== Action item ==
The result should be a verbatim copy of the whole listing.

== Excerpted data ==
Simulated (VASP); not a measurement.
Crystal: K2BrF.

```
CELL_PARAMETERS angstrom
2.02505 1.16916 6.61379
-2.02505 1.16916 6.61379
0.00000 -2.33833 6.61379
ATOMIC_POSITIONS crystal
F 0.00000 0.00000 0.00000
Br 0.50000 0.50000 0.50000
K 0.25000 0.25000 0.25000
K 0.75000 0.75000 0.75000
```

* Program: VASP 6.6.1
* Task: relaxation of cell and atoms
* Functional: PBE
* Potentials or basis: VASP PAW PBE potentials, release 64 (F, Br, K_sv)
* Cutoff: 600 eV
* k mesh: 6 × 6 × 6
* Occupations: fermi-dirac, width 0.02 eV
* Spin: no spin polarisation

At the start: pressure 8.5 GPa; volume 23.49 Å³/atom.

== Result ==
Simulated (VASP); not a measurement.
Crystal: K2BrF.

```
CELL_PARAMETERS angstrom
2.02505 1.16916 6.61379
-2.02505 1.16916 6.61379
0.00000 -2.33833 6.61379
ATOMIC_POSITIONS crystal
F 0.00000 0.00000 0.00000
Br 0.50000 0.50000 0.50000
K 0.25000 0.25000 0.25000
K 0.75000 0.75000 0.75000
```

* Program: VASP 6.6.1
* Task: relaxation of cell and atoms
* Functional: PBE
* Potentials or basis: VASP PAW PBE potentials, release 64 (F, Br, K_sv)
* Cutoff: 600 eV
* k mesh: 6 × 6 × 6
* Occupations: fermi-dirac, width 0.02 eV
* Spin: no spin polarisation

At the start: pressure 8.5 GPa; volume 23.49 Å³/atom.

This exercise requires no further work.